====== Listed records ======

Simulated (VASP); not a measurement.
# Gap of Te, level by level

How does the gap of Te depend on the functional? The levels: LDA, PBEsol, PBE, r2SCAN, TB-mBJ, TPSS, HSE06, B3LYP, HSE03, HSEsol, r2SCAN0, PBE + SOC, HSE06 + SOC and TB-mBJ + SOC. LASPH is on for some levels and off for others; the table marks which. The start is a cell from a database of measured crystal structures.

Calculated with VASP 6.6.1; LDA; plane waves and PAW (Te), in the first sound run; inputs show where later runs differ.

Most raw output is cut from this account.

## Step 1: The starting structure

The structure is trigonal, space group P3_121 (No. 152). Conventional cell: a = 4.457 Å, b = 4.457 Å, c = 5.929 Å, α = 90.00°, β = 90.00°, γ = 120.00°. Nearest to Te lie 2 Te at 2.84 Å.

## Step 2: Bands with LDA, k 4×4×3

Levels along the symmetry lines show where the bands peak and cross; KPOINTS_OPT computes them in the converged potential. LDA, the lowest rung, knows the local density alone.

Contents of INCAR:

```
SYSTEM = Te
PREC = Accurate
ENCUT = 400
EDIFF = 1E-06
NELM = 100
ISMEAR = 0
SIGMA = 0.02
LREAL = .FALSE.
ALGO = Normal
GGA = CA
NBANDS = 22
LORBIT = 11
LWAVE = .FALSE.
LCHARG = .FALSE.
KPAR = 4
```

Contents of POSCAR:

======

Take the listing above and set it down exactly.

Simulated (VASP); not a measurement.
# Gap of Te, level by level

How does the gap of Te depend on the functional? The levels: LDA, PBEsol, PBE, r2SCAN, TB-mBJ, TPSS, HSE06, B3LYP, HSE03, HSEsol, r2SCAN0, PBE + SOC, HSE06 + SOC and TB-mBJ + SOC. LASPH is on for some levels and off for others; the table marks which. The start is a cell from a database of measured crystal structures.

Calculated with VASP 6.6.1; LDA; plane waves and PAW (Te), in the first sound run; inputs show where later runs differ.

Most raw output is cut from this account.

## Step 1: The starting structure

The structure is trigonal, space group P3_121 (No. 152). Conventional cell: a = 4.457 Å, b = 4.457 Å, c = 5.929 Å, α = 90.00°, β = 90.00°, γ = 120.00°. Nearest to Te lie 2 Te at 2.84 Å.

## Step 2: Bands with LDA, k 4×4×3

Levels along the symmetry lines show where the bands peak and cross; KPOINTS_OPT computes them in the converged potential. LDA, the lowest rung, knows the local density alone.

Contents of INCAR:

```
SYSTEM = Te
PREC = Accurate
ENCUT = 400
EDIFF = 1E-06
NELM = 100
ISMEAR = 0
SIGMA = 0.02
LREAL = .FALSE.
ALGO = Normal
GGA = CA
NBANDS = 22
LORBIT = 11
LWAVE = .FALSE.
LCHARG = .FALSE.
KPAR = 4
```

Contents of POSCAR:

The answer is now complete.